*** Data extract Section Begins ***

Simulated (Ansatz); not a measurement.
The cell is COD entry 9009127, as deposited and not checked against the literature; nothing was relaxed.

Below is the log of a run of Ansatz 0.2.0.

*** Data extract Section Ends ***

§ Assignment
An exact copy of the material above is needed.

§ Solution
Simulated (Ansatz); not a measurement.
The cell is COD entry 9009127, as deposited and not checked against the literature; nothing was relaxed.

Below is the log of a run of Ansatz 0.2.0.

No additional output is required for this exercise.